— RECORDS SUPPLIED —
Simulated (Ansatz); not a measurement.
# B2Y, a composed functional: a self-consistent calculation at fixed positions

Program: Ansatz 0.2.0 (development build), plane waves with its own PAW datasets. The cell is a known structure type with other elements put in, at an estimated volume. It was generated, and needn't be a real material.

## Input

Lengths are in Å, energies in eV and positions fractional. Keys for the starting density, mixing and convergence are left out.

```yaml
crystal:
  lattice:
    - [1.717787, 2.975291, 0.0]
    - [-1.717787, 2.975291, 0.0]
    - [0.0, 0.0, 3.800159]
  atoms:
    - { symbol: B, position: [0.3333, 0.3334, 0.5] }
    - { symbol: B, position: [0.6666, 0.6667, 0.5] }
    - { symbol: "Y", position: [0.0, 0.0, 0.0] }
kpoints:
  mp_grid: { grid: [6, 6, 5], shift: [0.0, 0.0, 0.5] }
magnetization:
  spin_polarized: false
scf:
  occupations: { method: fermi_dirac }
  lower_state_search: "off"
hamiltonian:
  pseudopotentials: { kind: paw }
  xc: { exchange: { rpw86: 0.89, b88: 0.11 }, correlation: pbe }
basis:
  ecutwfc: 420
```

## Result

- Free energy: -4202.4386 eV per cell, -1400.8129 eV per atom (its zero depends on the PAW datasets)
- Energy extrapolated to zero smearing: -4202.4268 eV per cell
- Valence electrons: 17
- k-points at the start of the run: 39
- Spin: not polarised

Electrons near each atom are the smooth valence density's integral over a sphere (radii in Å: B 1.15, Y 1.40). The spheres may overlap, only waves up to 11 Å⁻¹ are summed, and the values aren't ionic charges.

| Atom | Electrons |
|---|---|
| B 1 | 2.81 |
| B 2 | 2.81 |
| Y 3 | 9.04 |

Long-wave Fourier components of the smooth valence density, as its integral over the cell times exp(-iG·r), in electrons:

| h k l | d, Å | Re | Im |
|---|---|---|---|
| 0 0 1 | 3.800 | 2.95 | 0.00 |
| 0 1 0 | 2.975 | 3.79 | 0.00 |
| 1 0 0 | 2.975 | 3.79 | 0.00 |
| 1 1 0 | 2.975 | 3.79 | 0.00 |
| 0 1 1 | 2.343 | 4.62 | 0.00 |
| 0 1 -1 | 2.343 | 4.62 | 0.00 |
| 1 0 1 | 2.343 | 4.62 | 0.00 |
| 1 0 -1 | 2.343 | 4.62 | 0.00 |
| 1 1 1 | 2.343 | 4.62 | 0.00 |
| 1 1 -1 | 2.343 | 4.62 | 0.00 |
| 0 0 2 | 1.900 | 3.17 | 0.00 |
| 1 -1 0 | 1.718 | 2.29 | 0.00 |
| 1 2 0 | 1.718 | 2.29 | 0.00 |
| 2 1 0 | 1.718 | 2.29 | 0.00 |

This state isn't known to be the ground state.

— WORK REQUEST —
Copy the lines of the data above exactly as written, beginning with the line containing "- Spin: not polarised" and ending with the line containing "Y 3 | 9.04 |", and leave out all other lines.

— TASK SOLUTION —
- Spin: not polarised

Electrons near each atom are the smooth valence density's integral over a sphere (radii in Å: B 1.15, Y 1.40). The spheres may overlap, only waves up to 11 Å⁻¹ are summed, and the values aren't ionic charges.

| Atom | Electrons |
|---|---|
| B 1 | 2.81 |
| B 2 | 2.81 |
| Y 3 | 9.04 |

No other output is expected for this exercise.